:::
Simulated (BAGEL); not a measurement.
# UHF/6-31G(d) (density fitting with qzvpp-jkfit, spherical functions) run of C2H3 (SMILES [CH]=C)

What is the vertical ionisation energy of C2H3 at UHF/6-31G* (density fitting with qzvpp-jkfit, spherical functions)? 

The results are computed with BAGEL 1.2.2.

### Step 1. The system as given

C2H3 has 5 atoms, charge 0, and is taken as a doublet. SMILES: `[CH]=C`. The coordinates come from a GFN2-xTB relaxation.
:::

— Work request —
Reproduce every record above exactly as it appears.

— Your solution —
Simulated (BAGEL); not a measurement.
# UHF/6-31G(d) (density fitting with qzvpp-jkfit, spherical functions) run of C2H3 (SMILES [CH]=C)

What is the vertical ionisation energy of C2H3 at UHF/6-31G* (density fitting with qzvpp-jkfit, spherical functions)? 

The results are computed with BAGEL 1.2.2.

### Step 1. The system as given

C2H3 has 5 atoms, charge 0, and is taken as a doublet. SMILES: `[CH]=C`. The coordinates come from a GFN2-xTB relaxation.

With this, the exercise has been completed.